[Action item]:
Each entry here is to be restated word for word.

[Provided material]:
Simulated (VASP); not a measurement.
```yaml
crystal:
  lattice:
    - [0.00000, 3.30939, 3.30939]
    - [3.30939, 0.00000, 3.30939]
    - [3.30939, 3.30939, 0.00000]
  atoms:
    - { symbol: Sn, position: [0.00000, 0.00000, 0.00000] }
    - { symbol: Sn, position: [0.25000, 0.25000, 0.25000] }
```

[Answer area]:
Simulated (VASP); not a measurement.
```yaml
crystal:
  lattice:
    - [0.00000, 3.30939, 3.30939]
    - [3.30939, 0.00000, 3.30939]
    - [3.30939, 3.30939, 0.00000]
  atoms:
    - { symbol: Sn, position: [0.00000, 0.00000, 0.00000] }
    - { symbol: Sn, position: [0.25000, 0.25000, 0.25000] }
```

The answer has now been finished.